WORK TASK → A word-for-word copy of the entries is the only acceptable reply.

RECORD EXTRACTS START
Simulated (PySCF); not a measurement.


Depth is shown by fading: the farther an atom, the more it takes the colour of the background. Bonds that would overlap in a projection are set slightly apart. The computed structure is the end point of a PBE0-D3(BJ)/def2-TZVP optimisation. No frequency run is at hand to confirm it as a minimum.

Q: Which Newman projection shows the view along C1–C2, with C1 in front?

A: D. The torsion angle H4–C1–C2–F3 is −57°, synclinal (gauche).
RECORD EXTRACTS END

TASK SOLUTION →
Simulated (PySCF); not a measurement.


Depth is shown by fading: the farther an atom, the more it takes the colour of the background. Bonds that would overlap in a projection are set slightly apart. The computed structure is the end point of a PBE0-D3(BJ)/def2-TZVP optimisation. No frequency run is at hand to confirm it as a minimum.

Q: Which Newman projection shows the view along C1–C2, with C1 in front?

A: D. The torsion angle H4–C1–C2–F3 is −57°, synclinal (gauche).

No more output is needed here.